**Activity:**
Please copy exactly the lines that run from the start of the entries to the line containing "exits (nm) |", inclusive.

**Excerpted data:**
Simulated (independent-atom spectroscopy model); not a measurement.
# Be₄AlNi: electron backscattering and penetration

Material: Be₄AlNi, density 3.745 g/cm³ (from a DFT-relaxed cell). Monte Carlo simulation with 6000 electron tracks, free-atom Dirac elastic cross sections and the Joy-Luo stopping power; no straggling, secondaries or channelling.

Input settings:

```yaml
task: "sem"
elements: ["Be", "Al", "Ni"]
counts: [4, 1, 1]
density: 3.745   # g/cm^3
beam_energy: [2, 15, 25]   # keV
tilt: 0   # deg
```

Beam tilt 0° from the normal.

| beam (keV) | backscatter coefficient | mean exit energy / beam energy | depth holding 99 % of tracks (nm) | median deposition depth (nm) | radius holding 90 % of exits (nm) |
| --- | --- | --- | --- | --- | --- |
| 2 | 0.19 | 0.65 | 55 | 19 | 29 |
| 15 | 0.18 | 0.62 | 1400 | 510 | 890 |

**Written solution:**
Simulated (independent-atom spectroscopy model); not a measurement.
# Be₄AlNi: electron backscattering and penetration

Material: Be₄AlNi, density 3.745 g/cm³ (from a DFT-relaxed cell). Monte Carlo simulation with 6000 electron tracks, free-atom Dirac elastic cross sections and the Joy-Luo stopping power; no straggling, secondaries or channelling.

Input settings:

```yaml
task: "sem"
elements: ["Be", "Al", "Ni"]
counts: [4, 1, 1]
density: 3.745   # g/cm^3
beam_energy: [2, 15, 25]   # keV
tilt: 0   # deg
```

Beam tilt 0° from the normal.

| beam (keV) | backscatter coefficient | mean exit energy / beam energy | depth holding 99 % of tracks (nm) | median deposition depth (nm) | radius holding 90 % of exits (nm) |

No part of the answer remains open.